_ASSIGNMENT_: Reproduce the full listing without a single change.

_RECORDS SHOWN_:
• • • • •
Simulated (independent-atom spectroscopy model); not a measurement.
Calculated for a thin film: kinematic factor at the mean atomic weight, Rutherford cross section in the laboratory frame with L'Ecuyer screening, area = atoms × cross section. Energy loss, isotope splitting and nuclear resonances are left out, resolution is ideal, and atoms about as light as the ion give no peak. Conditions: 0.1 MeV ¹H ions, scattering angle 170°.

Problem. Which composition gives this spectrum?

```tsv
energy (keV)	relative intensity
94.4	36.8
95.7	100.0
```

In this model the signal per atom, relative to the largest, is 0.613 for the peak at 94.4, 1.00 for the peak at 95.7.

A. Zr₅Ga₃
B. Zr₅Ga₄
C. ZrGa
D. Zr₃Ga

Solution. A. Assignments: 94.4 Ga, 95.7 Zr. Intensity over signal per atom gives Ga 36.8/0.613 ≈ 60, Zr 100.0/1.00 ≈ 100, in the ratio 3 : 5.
• • • • •

_YOUR RESPONSE_:
Simulated (independent-atom spectroscopy model); not a measurement.
Calculated for a thin film: kinematic factor at the mean atomic weight, Rutherford cross section in the laboratory frame with L'Ecuyer screening, area = atoms × cross section. Energy loss, isotope splitting and nuclear resonances are left out, resolution is ideal, and atoms about as light as the ion give no peak. Conditions: 0.1 MeV ¹H ions, scattering angle 170°.

Problem. Which composition gives this spectrum?

```tsv
energy (keV)	relative intensity
94.4	36.8
95.7	100.0
```

In this model the signal per atom, relative to the largest, is 0.613 for the peak at 94.4, 1.00 for the peak at 95.7.

A. Zr₅Ga₃
B. Zr₅Ga₄
C. ZrGa
D. Zr₃Ga

Solution. A. Assignments: 94.4 Ga, 95.7 Zr. Intensity over signal per atom gives Ga 36.8/0.613 ≈ 60, Zr 100.0/1.00 ≈ 100, in the ratio 3 : 5.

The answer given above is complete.